LISTED RECORDS section start

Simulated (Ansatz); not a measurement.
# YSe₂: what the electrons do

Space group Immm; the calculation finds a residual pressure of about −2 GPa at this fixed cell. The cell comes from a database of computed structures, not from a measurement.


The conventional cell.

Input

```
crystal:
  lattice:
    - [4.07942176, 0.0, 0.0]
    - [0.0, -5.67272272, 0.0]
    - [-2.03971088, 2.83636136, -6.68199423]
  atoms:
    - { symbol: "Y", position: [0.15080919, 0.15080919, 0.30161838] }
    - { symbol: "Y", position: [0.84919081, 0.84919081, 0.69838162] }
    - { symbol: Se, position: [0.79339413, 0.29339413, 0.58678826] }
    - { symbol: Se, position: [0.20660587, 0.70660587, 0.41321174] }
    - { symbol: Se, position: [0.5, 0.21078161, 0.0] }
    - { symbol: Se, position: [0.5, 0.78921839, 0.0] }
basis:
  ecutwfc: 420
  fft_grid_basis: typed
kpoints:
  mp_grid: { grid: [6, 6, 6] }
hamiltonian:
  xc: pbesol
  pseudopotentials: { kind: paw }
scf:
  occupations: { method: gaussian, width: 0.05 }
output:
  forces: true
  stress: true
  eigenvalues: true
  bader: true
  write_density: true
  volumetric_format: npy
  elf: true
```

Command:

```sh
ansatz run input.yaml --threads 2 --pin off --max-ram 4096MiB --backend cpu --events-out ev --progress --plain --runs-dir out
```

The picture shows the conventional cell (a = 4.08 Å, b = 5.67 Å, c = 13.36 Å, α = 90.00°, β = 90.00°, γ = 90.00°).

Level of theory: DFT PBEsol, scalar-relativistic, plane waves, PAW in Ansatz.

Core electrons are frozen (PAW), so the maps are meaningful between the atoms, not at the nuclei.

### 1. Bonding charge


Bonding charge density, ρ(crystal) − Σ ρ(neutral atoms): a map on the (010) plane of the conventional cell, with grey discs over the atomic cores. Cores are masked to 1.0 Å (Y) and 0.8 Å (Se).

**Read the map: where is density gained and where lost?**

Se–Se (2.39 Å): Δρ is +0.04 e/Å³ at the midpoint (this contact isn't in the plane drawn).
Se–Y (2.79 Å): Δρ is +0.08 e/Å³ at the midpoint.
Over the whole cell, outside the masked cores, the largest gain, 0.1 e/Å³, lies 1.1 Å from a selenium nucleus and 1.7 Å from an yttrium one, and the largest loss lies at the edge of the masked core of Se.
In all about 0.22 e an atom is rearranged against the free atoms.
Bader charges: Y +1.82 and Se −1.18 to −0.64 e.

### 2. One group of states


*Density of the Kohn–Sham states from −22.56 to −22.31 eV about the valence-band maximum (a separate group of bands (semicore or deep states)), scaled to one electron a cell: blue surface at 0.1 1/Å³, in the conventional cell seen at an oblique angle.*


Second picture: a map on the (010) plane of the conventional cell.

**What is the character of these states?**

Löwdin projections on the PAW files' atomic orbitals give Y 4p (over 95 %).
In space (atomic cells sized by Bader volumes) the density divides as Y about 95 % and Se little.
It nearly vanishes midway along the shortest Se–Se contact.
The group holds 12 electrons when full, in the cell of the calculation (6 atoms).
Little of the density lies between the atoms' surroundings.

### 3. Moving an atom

LISTED RECORDS section end

TASK ITEM
Give back exactly the material above from its opening line to the line bearing "Se–Y (2.79 Å): Δρ".

EXPECTED ANSWER
Simulated (Ansatz); not a measurement.
# YSe₂: what the electrons do

Space group Immm; the calculation finds a residual pressure of about −2 GPa at this fixed cell. The cell comes from a database of computed structures, not from a measurement.


The conventional cell.

Input

```
crystal:
  lattice:
    - [4.07942176, 0.0, 0.0]
    - [0.0, -5.67272272, 0.0]
    - [-2.03971088, 2.83636136, -6.68199423]
  atoms:
    - { symbol: "Y", position: [0.15080919, 0.15080919, 0.30161838] }
    - { symbol: "Y", position: [0.84919081, 0.84919081, 0.69838162] }
    - { symbol: Se, position: [0.79339413, 0.29339413, 0.58678826] }
    - { symbol: Se, position: [0.20660587, 0.70660587, 0.41321174] }
    - { symbol: Se, position: [0.5, 0.21078161, 0.0] }
    - { symbol: Se, position: [0.5, 0.78921839, 0.0] }
basis:
  ecutwfc: 420
  fft_grid_basis: typed
kpoints:
  mp_grid: { grid: [6, 6, 6] }
hamiltonian:
  xc: pbesol
  pseudopotentials: { kind: paw }
scf:
  occupations: { method: gaussian, width: 0.05 }
output:
  forces: true
  stress: true
  eigenvalues: true
  bader: true
  write_density: true
  volumetric_format: npy
  elf: true
```

Command:

```sh
ansatz run input.yaml --threads 2 --pin off --max-ram 4096MiB --backend cpu --events-out ev --progress --plain --runs-dir out
```

The picture shows the conventional cell (a = 4.08 Å, b = 5.67 Å, c = 13.36 Å, α = 90.00°, β = 90.00°, γ = 90.00°).

Level of theory: DFT PBEsol, scalar-relativistic, plane waves, PAW in Ansatz.

Core electrons are frozen (PAW), so the maps are meaningful between the atoms, not at the nuclei.

### 1. Bonding charge


Bonding charge density, ρ(crystal) − Σ ρ(neutral atoms): a map on the (010) plane of the conventional cell, with grey discs over the atomic cores. Cores are masked to 1.0 Å (Y) and 0.8 Å (Se).

**Read the map: where is density gained and where lost?**

Se–Se (2.39 Å): Δρ is +0.04 e/Å³ at the midpoint (this contact isn't in the plane drawn).
Se–Y (2.79 Å): Δρ is +0.08 e/Å³ at the midpoint.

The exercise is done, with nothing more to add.